## DATASET
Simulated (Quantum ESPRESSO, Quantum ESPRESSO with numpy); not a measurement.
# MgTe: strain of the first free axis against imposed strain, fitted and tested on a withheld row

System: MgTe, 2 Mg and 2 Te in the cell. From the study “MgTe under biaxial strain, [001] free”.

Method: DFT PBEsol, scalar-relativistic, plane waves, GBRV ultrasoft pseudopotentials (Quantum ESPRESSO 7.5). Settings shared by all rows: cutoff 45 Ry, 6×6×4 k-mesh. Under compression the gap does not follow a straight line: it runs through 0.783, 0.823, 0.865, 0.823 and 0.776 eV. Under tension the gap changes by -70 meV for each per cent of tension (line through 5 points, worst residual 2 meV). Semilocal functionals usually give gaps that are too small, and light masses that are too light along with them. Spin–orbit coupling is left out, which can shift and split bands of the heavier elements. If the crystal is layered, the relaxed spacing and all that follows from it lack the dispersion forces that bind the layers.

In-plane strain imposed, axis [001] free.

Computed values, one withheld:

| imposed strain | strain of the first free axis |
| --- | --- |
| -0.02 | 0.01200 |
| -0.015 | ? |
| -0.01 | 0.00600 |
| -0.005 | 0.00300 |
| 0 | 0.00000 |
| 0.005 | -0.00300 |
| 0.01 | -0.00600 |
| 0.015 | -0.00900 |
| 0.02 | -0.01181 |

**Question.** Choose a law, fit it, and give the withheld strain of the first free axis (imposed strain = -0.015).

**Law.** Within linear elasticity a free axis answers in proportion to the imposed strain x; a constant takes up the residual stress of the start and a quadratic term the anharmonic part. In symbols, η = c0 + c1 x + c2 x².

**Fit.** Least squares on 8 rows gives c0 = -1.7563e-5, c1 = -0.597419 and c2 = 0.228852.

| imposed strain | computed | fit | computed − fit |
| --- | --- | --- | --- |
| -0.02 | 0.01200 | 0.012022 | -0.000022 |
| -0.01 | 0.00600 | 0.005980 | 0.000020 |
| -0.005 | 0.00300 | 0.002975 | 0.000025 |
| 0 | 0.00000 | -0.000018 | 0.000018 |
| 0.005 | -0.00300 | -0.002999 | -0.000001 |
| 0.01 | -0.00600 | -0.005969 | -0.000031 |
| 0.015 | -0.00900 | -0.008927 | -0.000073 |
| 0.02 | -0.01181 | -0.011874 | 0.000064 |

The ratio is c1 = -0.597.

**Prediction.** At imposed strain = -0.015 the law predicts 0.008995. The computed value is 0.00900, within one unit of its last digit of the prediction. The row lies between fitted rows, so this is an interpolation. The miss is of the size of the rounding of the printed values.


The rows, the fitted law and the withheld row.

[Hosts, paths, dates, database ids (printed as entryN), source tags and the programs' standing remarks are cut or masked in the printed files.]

## WORK INSTRUCTION
Please make an exact copy of the lines above from the line with "-0.005969 | -0.000031 |" through the line with "The ratio is c1 = -0.597.", both ends included.

## EXERCISE ANSWER
| 0.01 | -0.00600 | -0.005969 | -0.000031 |
| 0.015 | -0.00900 | -0.008927 | -0.000073 |
| 0.02 | -0.01181 | -0.011874 | 0.000064 |

The ratio is c1 = -0.597.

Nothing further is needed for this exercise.